Work instruction – Once you have read the data below, write it all out exactly.

Provided material –
►
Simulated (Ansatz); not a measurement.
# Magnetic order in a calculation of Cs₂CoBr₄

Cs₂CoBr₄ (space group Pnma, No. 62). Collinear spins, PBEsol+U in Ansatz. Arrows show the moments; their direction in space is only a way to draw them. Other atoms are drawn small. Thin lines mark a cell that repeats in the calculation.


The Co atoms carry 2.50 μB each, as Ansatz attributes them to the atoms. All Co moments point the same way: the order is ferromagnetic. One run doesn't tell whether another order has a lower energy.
◄

Expected answer –
Simulated (Ansatz); not a measurement.
# Magnetic order in a calculation of Cs₂CoBr₄

Cs₂CoBr₄ (space group Pnma, No. 62). Collinear spins, PBEsol+U in Ansatz. Arrows show the moments; their direction in space is only a way to draw them. Other atoms are drawn small. Thin lines mark a cell that repeats in the calculation.


The Co atoms carry 2.50 μB each, as Ansatz attributes them to the atoms. All Co moments point the same way: the order is ferromagnetic. One run doesn't tell whether another order has a lower energy.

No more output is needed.